Print out the entries exactly, and include each one.

Material supplied Block Start

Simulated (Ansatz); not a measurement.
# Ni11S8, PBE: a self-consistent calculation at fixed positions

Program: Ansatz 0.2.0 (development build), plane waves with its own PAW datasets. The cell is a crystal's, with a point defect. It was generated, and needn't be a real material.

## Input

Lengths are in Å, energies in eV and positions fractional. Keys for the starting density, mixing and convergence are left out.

Material supplied Block End

* **Answer section**:
Simulated (Ansatz); not a measurement.
# Ni11S8, PBE: a self-consistent calculation at fixed positions

Program: Ansatz 0.2.0 (development build), plane waves with its own PAW datasets. The cell is a crystal's, with a point defect. It was generated, and needn't be a real material.

## Input

Lengths are in Å, energies in eV and positions fractional. Keys for the starting density, mixing and convergence are left out.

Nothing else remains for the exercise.